BEGIN RECORD SET

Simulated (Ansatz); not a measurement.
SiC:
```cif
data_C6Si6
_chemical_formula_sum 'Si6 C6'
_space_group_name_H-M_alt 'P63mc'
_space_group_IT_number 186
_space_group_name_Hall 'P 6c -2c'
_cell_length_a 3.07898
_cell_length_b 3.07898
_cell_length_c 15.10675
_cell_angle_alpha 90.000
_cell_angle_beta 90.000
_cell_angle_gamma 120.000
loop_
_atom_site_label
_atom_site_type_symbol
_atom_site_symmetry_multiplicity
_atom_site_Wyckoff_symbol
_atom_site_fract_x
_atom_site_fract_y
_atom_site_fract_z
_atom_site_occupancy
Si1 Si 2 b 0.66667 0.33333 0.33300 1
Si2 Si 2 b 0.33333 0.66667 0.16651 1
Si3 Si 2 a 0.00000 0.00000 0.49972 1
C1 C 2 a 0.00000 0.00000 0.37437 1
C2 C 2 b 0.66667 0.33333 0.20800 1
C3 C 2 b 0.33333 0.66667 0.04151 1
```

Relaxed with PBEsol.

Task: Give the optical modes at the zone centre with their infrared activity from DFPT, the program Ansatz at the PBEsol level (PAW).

END RECORD SET

Down to the last line, restate the records exactly.

Simulated (Ansatz); not a measurement.
SiC:
```cif
data_C6Si6
_chemical_formula_sum 'Si6 C6'
_space_group_name_H-M_alt 'P63mc'
_space_group_IT_number 186
_space_group_name_Hall 'P 6c -2c'
_cell_length_a 3.07898
_cell_length_b 3.07898
_cell_length_c 15.10675
_cell_angle_alpha 90.000
_cell_angle_beta 90.000
_cell_angle_gamma 120.000
loop_
_atom_site_label
_atom_site_type_symbol
_atom_site_symmetry_multiplicity
_atom_site_Wyckoff_symbol
_atom_site_fract_x
_atom_site_fract_y
_atom_site_fract_z
_atom_site_occupancy
Si1 Si 2 b 0.66667 0.33333 0.33300 1
Si2 Si 2 b 0.33333 0.66667 0.16651 1
Si3 Si 2 a 0.00000 0.00000 0.49972 1
C1 C 2 a 0.00000 0.00000 0.37437 1
C2 C 2 b 0.66667 0.33333 0.20800 1
C3 C 2 b 0.33333 0.66667 0.04151 1
```

Relaxed with PBEsol.

Task: Give the optical modes at the zone centre with their infrared activity from DFPT, the program Ansatz at the PBEsol level (PAW).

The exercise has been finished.